▶ _Extracted records_
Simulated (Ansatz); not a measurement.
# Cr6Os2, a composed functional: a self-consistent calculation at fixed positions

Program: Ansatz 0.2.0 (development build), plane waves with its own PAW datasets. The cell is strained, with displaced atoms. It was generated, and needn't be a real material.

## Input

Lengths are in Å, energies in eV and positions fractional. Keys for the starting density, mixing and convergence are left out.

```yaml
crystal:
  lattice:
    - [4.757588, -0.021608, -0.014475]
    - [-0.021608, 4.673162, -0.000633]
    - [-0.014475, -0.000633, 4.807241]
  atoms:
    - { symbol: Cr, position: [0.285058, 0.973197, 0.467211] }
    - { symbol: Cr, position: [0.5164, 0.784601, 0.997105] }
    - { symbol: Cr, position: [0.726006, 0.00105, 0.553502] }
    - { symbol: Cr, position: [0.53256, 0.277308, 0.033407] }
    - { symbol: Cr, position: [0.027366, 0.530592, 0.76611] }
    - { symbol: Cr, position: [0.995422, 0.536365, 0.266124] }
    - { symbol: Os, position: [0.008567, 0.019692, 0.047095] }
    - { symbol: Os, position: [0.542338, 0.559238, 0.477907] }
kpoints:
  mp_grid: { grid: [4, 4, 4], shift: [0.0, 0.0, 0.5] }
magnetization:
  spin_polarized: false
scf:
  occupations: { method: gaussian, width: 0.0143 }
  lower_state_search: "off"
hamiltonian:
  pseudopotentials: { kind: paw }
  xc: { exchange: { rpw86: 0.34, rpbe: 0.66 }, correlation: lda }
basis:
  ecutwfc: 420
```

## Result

▶ _Work task_
The answer is every entry, repeated word for word.

▶ _Your solution_
Simulated (Ansatz); not a measurement.
# Cr6Os2, a composed functional: a self-consistent calculation at fixed positions

Program: Ansatz 0.2.0 (development build), plane waves with its own PAW datasets. The cell is strained, with displaced atoms. It was generated, and needn't be a real material.

## Input

Lengths are in Å, energies in eV and positions fractional. Keys for the starting density, mixing and convergence are left out.

```yaml
crystal:
  lattice:
    - [4.757588, -0.021608, -0.014475]
    - [-0.021608, 4.673162, -0.000633]
    - [-0.014475, -0.000633, 4.807241]
  atoms:
    - { symbol: Cr, position: [0.285058, 0.973197, 0.467211] }
    - { symbol: Cr, position: [0.5164, 0.784601, 0.997105] }
    - { symbol: Cr, position: [0.726006, 0.00105, 0.553502] }
    - { symbol: Cr, position: [0.53256, 0.277308, 0.033407] }
    - { symbol: Cr, position: [0.027366, 0.530592, 0.76611] }
    - { symbol: Cr, position: [0.995422, 0.536365, 0.266124] }
    - { symbol: Os, position: [0.008567, 0.019692, 0.047095] }
    - { symbol: Os, position: [0.542338, 0.559238, 0.477907] }
kpoints:
  mp_grid: { grid: [4, 4, 4], shift: [0.0, 0.0, 0.5] }
magnetization:
  spin_polarized: false
scf:
  occupations: { method: gaussian, width: 0.0143 }
  lower_state_search: "off"
hamiltonian:
  pseudopotentials: { kind: paw }
  xc: { exchange: { rpw86: 0.34, rpbe: 0.66 }, correlation: lda }
basis:
  ecutwfc: 420
```

## Result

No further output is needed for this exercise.